■ ENTRIES PROVIDED
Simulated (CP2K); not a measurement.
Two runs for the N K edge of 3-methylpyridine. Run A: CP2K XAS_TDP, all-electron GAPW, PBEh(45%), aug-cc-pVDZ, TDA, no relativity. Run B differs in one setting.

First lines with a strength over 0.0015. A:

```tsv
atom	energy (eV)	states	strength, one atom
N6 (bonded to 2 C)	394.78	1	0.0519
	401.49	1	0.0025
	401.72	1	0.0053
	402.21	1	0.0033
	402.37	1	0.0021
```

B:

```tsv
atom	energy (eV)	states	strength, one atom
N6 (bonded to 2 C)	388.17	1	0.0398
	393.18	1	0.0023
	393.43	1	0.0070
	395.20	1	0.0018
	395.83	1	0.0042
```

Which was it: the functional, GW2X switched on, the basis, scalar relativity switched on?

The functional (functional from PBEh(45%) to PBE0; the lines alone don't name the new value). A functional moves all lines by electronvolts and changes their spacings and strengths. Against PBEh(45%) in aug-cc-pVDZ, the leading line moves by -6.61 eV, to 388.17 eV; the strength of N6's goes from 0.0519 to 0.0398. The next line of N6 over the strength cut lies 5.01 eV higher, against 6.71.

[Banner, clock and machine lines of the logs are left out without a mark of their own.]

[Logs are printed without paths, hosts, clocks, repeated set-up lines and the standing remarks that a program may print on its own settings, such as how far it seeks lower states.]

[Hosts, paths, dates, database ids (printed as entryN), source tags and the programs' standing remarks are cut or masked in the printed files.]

■ ACTION ITEM
Using the data above, restate word for word the lines from its opening line through the line that contains "Which was it: the", and no more.

■ EXERCISE RESULT
Simulated (CP2K); not a measurement.
Two runs for the N K edge of 3-methylpyridine. Run A: CP2K XAS_TDP, all-electron GAPW, PBEh(45%), aug-cc-pVDZ, TDA, no relativity. Run B differs in one setting.

First lines with a strength over 0.0015. A:

```tsv
atom	energy (eV)	states	strength, one atom
N6 (bonded to 2 C)	394.78	1	0.0519
	401.49	1	0.0025
	401.72	1	0.0053
	402.21	1	0.0033
	402.37	1	0.0021
```

B:

```tsv
atom	energy (eV)	states	strength, one atom
N6 (bonded to 2 C)	388.17	1	0.0398
	393.18	1	0.0023
	393.43	1	0.0070
	395.20	1	0.0018
	395.83	1	0.0042
```

Which was it: the functional, GW2X switched on, the basis, scalar relativity switched on?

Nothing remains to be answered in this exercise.